#####

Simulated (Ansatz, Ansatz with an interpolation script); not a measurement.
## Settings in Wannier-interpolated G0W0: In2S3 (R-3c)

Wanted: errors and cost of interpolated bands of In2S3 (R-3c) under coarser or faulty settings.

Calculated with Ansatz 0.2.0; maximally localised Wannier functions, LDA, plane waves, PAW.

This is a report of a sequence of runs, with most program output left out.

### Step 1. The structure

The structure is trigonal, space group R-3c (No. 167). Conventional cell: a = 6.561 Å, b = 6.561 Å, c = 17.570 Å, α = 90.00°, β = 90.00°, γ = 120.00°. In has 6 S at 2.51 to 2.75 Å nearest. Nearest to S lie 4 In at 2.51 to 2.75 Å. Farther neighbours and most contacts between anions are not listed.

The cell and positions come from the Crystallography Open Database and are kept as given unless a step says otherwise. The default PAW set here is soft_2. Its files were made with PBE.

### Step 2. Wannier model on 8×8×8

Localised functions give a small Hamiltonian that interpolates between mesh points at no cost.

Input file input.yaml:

#####

Work instruction
Write out only the lines from the very start of the entries above to the line that includes "Localised functions give", both ends included, each one unchanged.

Exercise solution
Simulated (Ansatz, Ansatz with an interpolation script); not a measurement.
## Settings in Wannier-interpolated G0W0: In2S3 (R-3c)

Wanted: errors and cost of interpolated bands of In2S3 (R-3c) under coarser or faulty settings.

Calculated with Ansatz 0.2.0; maximally localised Wannier functions, LDA, plane waves, PAW.

This is a report of a sequence of runs, with most program output left out.

### Step 1. The structure

The structure is trigonal, space group R-3c (No. 167). Conventional cell: a = 6.561 Å, b = 6.561 Å, c = 17.570 Å, α = 90.00°, β = 90.00°, γ = 120.00°. In has 6 S at 2.51 to 2.75 Å nearest. Nearest to S lie 4 In at 2.51 to 2.75 Å. Farther neighbours and most contacts between anions are not listed.

The cell and positions come from the Crystallography Open Database and are kept as given unless a step says otherwise. The default PAW set here is soft_2. Its files were made with PBE.

### Step 2. Wannier model on 8×8×8

Localised functions give a small Hamiltonian that interpolates between mesh points at no cost.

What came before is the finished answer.